**Work task**
Every entry below must appear again, exactly as written.

**Recorded data**
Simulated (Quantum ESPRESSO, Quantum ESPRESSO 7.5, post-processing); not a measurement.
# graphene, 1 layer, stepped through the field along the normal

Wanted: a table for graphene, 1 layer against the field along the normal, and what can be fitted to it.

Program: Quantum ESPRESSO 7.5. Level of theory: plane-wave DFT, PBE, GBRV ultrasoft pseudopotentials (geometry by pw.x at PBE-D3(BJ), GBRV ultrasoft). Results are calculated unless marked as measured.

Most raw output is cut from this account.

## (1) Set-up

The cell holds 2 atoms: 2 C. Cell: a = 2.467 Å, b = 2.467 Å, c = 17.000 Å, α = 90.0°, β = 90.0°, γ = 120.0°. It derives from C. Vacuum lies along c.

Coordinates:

**Expected answer**
Simulated (Quantum ESPRESSO, Quantum ESPRESSO 7.5, post-processing); not a measurement.
# graphene, 1 layer, stepped through the field along the normal

Wanted: a table for graphene, 1 layer against the field along the normal, and what can be fitted to it.

Program: Quantum ESPRESSO 7.5. Level of theory: plane-wave DFT, PBE, GBRV ultrasoft pseudopotentials (geometry by pw.x at PBE-D3(BJ), GBRV ultrasoft). Results are calculated unless marked as measured.

Most raw output is cut from this account.

## (1) Set-up

The cell holds 2 atoms: 2 C. Cell: a = 2.467 Å, b = 2.467 Å, c = 17.000 Å, α = 90.0°, β = 90.0°, γ = 120.0°. It derives from C. Vacuum lies along c.

Coordinates:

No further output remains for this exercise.